> **Work request**:
An exact copy of every record is needed.

> **Material provided**:
########################################

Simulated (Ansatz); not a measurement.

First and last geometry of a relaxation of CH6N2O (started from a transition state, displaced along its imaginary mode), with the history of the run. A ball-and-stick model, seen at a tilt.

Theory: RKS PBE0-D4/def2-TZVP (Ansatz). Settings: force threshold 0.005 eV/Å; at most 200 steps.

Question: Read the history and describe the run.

########################################

> **Answer section**:
Simulated (Ansatz); not a measurement.

First and last geometry of a relaxation of CH6N2O (started from a transition state, displaced along its imaginary mode), with the history of the run. A ball-and-stick model, seen at a tilt.

Theory: RKS PBE0-D4/def2-TZVP (Ansatz). Settings: force threshold 0.005 eV/Å; at most 200 steps.

Question: Read the history and describe the run.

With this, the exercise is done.